### Assigned task
In the material below, find the line containing "Report form: the" and the line containing "The structure is", then reproduce exactly both of them and every line between, and nothing else.

[Start of section]
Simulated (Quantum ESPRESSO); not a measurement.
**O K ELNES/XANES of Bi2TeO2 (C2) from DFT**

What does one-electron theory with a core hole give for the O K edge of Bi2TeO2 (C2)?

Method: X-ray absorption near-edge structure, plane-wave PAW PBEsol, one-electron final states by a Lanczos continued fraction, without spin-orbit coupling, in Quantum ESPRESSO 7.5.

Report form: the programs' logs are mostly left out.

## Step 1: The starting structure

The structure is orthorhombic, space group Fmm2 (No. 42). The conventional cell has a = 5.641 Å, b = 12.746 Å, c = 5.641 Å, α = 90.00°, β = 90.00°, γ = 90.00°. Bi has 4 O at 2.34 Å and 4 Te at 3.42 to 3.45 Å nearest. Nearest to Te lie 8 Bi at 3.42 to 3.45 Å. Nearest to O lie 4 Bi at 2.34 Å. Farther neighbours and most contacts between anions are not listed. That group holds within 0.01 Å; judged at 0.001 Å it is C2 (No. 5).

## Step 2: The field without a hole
[End of section]

### Answer section
Report form: the programs' logs are mostly left out.

## Step 1: The starting structure

The structure is orthorhombic, space group Fmm2 (No. 42). The conventional cell has a = 5.641 Å, b = 12.746 Å, c = 5.641 Å, α = 90.00°, β = 90.00°, γ = 90.00°. Bi has 4 O at 2.34 Å and 4 Te at 3.42 to 3.45 Å nearest. Nearest to Te lie 8 Bi at 3.42 to 3.45 Å. Nearest to O lie 4 Bi at 2.34 Å. Farther neighbours and most contacts between anions are not listed. That group holds within 0.01 Å; judged at 0.001 Å it is C2 (No. 5).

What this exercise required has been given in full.